### SUPPLIED RECORDS
*****
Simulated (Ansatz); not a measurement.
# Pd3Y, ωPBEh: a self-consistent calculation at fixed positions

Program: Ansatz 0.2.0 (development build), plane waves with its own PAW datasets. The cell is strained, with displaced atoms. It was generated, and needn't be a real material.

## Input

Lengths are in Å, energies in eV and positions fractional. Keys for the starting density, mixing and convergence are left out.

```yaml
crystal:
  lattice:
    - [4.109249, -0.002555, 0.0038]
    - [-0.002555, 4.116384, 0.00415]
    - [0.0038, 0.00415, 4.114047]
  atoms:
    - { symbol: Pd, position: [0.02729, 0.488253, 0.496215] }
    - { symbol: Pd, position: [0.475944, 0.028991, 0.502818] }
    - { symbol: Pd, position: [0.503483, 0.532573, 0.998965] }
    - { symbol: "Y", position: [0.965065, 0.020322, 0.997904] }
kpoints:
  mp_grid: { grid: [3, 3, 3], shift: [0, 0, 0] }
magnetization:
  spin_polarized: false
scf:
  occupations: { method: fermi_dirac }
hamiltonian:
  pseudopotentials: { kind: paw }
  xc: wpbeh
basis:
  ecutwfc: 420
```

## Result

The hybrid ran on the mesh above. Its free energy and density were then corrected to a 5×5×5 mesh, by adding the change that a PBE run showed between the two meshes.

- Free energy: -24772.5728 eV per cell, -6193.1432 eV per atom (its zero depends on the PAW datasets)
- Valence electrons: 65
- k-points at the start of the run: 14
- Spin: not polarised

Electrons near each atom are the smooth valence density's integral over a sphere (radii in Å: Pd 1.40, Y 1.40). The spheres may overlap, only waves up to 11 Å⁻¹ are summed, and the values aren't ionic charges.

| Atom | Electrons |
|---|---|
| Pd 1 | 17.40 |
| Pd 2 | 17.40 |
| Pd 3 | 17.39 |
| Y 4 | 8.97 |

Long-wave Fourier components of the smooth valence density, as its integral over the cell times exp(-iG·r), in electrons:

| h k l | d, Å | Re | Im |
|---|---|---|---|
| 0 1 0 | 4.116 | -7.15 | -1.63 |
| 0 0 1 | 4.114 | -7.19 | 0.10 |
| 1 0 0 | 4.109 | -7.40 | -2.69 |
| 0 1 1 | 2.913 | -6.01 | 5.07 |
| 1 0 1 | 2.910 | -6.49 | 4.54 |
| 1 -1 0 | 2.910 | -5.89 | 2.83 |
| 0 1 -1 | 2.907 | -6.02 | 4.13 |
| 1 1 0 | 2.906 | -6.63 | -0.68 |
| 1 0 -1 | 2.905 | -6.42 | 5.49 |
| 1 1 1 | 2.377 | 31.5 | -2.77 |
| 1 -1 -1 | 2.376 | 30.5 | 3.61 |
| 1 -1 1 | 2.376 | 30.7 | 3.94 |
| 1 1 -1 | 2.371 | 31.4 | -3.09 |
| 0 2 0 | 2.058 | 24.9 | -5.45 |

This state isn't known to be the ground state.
*****

### WORK TASK
Your answer must consist solely of the lines from the top of the entries above through the line containing "# Pd3Y, ωPBEh: a", copied exactly, both ends included.

### YOUR SOLUTION
Simulated (Ansatz); not a measurement.
# Pd3Y, ωPBEh: a self-consistent calculation at fixed positions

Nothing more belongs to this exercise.